--- START ---
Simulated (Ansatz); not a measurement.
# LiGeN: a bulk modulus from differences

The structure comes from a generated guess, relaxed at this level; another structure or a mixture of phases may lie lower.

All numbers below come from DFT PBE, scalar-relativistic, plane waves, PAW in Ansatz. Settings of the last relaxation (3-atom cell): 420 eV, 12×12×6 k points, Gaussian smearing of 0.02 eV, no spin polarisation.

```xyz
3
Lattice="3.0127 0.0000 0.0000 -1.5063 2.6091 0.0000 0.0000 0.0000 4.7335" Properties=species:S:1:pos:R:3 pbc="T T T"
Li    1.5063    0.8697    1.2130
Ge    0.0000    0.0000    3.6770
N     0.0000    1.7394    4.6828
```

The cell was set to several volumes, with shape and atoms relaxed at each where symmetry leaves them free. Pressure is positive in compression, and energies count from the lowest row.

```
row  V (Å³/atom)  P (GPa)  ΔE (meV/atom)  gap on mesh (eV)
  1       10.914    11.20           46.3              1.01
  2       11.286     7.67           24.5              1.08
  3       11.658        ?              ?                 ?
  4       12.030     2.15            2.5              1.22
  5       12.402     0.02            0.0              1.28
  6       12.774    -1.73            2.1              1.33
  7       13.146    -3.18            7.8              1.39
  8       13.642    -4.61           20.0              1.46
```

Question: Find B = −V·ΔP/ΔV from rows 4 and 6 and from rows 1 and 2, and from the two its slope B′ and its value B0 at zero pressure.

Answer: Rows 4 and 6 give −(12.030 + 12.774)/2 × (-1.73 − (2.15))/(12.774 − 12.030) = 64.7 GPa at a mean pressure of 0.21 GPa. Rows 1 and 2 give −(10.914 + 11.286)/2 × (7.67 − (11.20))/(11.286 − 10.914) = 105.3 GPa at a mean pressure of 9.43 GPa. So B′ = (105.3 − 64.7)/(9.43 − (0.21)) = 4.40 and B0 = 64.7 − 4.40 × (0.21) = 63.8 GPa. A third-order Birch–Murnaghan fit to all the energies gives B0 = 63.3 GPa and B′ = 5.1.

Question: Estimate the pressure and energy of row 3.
--- END ---

Everything from the line with "The cell was" through the line with "Answer: Rows 4" should be written out exactly as it appears above, end lines included, and nothing outside that range.

The cell was set to several volumes, with shape and atoms relaxed at each where symmetry leaves them free. Pressure is positive in compression, and energies count from the lowest row.

```
row  V (Å³/atom)  P (GPa)  ΔE (meV/atom)  gap on mesh (eV)
  1       10.914    11.20           46.3              1.01
  2       11.286     7.67           24.5              1.08
  3       11.658        ?              ?                 ?
  4       12.030     2.15            2.5              1.22
  5       12.402     0.02            0.0              1.28
  6       12.774    -1.73            2.1              1.33
  7       13.146    -3.18            7.8              1.39
  8       13.642    -4.61           20.0              1.46
```

Question: Find B = −V·ΔP/ΔV from rows 4 and 6 and from rows 1 and 2, and from the two its slope B′ and its value B0 at zero pressure.

Answer: Rows 4 and 6 give −(12.030 + 12.774)/2 × (-1.73 − (2.15))/(12.774 − 12.030) = 64.7 GPa at a mean pressure of 0.21 GPa. Rows 1 and 2 give −(10.914 + 11.286)/2 × (7.67 − (11.20))/(11.286 − 10.914) = 105.3 GPa at a mean pressure of 9.43 GPa. So B′ = (105.3 − 64.7)/(9.43 − (0.21)) = 4.40 and B0 = 64.7 − 4.40 × (0.21) = 63.8 GPa. A third-order Birch–Murnaghan fit to all the energies gives B0 = 63.3 GPa and B′ = 5.1.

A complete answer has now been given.